= Activity =
Please restate the data word for word.

___ Data extract ___

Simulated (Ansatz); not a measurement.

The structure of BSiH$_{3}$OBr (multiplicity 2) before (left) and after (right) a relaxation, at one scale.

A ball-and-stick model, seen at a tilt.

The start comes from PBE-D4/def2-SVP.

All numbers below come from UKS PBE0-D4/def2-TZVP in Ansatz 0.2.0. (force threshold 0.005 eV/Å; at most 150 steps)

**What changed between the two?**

___

= Written reply =
Simulated (Ansatz); not a measurement.

The structure of BSiH$_{3}$OBr (multiplicity 2) before (left) and after (right) a relaxation, at one scale.

A ball-and-stick model, seen at a tilt.

The start comes from PBE-D4/def2-SVP.

All numbers below come from UKS PBE0-D4/def2-TZVP in Ansatz 0.2.0. (force threshold 0.005 eV/Å; at most 150 steps)

**What changed between the two?**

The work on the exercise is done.